▶ [SOURCE INFORMATION]:
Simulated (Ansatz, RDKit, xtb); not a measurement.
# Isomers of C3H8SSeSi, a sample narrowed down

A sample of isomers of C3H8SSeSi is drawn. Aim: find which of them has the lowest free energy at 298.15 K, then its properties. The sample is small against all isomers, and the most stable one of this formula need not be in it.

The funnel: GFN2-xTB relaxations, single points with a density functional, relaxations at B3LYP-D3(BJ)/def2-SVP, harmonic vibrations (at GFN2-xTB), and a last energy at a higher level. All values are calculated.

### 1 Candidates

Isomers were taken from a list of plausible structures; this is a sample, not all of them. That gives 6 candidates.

▶ [ASSIGNMENT]: The output must reproduce the whole listing without a single change.

▶ [TASK RESULT]:
Simulated (Ansatz, RDKit, xtb); not a measurement.
# Isomers of C3H8SSeSi, a sample narrowed down

A sample of isomers of C3H8SSeSi is drawn. Aim: find which of them has the lowest free energy at 298.15 K, then its properties. The sample is small against all isomers, and the most stable one of this formula need not be in it.

The funnel: GFN2-xTB relaxations, single points with a density functional, relaxations at B3LYP-D3(BJ)/def2-SVP, harmonic vibrations (at GFN2-xTB), and a last energy at a higher level. All values are calculated.

### 1 Candidates

Isomers were taken from a list of plausible structures; this is a sample, not all of them. That gives 6 candidates.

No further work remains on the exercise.